>>>>
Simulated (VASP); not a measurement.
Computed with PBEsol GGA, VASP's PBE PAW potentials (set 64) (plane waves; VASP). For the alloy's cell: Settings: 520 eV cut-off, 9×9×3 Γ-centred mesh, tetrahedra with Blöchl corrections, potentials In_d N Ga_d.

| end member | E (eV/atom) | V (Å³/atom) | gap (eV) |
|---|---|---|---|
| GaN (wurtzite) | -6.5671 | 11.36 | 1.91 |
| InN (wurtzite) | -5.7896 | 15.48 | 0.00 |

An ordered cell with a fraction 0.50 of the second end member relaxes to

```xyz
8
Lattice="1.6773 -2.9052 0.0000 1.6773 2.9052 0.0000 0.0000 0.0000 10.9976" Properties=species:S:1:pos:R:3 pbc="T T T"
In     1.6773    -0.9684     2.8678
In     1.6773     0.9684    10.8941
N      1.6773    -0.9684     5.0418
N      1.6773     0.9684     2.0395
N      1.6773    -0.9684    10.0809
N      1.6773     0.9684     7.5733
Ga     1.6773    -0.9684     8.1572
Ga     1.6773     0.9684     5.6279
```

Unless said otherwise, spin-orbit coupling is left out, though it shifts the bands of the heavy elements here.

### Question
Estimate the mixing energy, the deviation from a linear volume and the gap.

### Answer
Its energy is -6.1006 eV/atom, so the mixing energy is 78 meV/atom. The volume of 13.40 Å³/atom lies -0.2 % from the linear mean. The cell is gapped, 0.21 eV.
<<<<

Starting at the top of the listing above, repeat every line exactly until the line that contains "15.48 | 0.00 |" has been repeated too.

TASK SOLUTION |
Simulated (VASP); not a measurement.
Computed with PBEsol GGA, VASP's PBE PAW potentials (set 64) (plane waves; VASP). For the alloy's cell: Settings: 520 eV cut-off, 9×9×3 Γ-centred mesh, tetrahedra with Blöchl corrections, potentials In_d N Ga_d.

| end member | E (eV/atom) | V (Å³/atom) | gap (eV) |
|---|---|---|---|
| GaN (wurtzite) | -6.5671 | 11.36 | 1.91 |
| InN (wurtzite) | -5.7896 | 15.48 | 0.00 |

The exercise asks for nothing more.